Assigned task.
Given the entries that follow, write out exactly the lines starting at the one containing "Wanted: the infrared" and ending at the one containing "18 atoms, charge", both ends included, and only those.

Records shown.
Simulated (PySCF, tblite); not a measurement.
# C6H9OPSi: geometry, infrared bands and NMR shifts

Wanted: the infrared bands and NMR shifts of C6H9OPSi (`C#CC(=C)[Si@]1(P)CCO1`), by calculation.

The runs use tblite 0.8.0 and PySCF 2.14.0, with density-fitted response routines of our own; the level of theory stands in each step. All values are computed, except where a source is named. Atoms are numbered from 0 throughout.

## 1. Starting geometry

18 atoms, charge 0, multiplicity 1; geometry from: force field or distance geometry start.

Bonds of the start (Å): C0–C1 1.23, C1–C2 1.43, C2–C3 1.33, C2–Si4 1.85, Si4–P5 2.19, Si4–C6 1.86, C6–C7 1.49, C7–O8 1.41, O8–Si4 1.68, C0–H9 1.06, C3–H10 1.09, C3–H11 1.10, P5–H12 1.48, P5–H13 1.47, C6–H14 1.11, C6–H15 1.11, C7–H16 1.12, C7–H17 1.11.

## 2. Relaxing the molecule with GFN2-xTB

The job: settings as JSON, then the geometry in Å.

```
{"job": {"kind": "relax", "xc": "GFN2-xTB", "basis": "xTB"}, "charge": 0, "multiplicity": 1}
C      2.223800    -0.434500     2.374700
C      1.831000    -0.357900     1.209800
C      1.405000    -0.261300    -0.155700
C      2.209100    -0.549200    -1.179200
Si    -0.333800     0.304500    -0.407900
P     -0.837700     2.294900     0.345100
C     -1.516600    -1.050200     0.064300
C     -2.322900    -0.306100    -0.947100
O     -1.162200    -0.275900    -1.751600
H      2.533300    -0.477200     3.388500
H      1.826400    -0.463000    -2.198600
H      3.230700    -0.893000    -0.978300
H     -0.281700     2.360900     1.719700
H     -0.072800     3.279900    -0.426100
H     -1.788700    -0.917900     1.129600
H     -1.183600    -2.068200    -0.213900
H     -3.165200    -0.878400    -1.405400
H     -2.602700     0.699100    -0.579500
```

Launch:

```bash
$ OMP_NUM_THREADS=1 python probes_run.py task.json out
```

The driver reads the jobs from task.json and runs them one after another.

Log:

Solution.
Wanted: the infrared bands and NMR shifts of C6H9OPSi (`C#CC(=C)[Si@]1(P)CCO1`), by calculation.

The runs use tblite 0.8.0 and PySCF 2.14.0, with density-fitted response routines of our own; the level of theory stands in each step. All values are computed, except where a source is named. Atoms are numbered from 0 throughout.

## 1. Starting geometry

18 atoms, charge 0, multiplicity 1; geometry from: force field or distance geometry start.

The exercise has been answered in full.